**WORK ORDER**
Each entry below must be repeated word for word.

^^^^

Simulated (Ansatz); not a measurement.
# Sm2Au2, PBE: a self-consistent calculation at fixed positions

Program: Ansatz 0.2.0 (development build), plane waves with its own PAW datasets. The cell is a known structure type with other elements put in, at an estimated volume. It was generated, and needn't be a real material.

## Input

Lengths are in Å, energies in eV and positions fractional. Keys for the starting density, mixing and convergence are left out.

^^^^

**RESPONSE**
Simulated (Ansatz); not a measurement.
# Sm2Au2, PBE: a self-consistent calculation at fixed positions

Program: Ansatz 0.2.0 (development build), plane waves with its own PAW datasets. The cell is a known structure type with other elements put in, at an estimated volume. It was generated, and needn't be a real material.

## Input

Lengths are in Å, energies in eV and positions fractional. Keys for the starting density, mixing and convergence are left out.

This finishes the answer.